Material shown
------------------------------------

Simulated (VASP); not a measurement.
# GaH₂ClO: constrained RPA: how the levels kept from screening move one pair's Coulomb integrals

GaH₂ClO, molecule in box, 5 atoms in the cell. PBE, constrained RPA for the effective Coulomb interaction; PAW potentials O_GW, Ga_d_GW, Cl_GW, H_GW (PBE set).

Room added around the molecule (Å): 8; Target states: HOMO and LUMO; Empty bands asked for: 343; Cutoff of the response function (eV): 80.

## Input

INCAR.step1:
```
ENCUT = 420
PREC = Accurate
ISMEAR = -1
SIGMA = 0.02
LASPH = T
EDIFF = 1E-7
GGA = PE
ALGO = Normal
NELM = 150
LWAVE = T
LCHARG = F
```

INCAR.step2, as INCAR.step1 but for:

------------------------------------

Work item
Repeat the material above in full. Change no word.

Result
Simulated (VASP); not a measurement.
# GaH₂ClO: constrained RPA: how the levels kept from screening move one pair's Coulomb integrals

GaH₂ClO, molecule in box, 5 atoms in the cell. PBE, constrained RPA for the effective Coulomb interaction; PAW potentials O_GW, Ga_d_GW, Cl_GW, H_GW (PBE set).

Room added around the molecule (Å): 8; Target states: HOMO and LUMO; Empty bands asked for: 343; Cutoff of the response function (eV): 80.

## Input

INCAR.step1:
```
ENCUT = 420
PREC = Accurate
ISMEAR = -1
SIGMA = 0.02
LASPH = T
EDIFF = 1E-7
GGA = PE
ALGO = Normal
NELM = 150
LWAVE = T
LCHARG = F
```

INCAR.step2, as INCAR.step1 but for:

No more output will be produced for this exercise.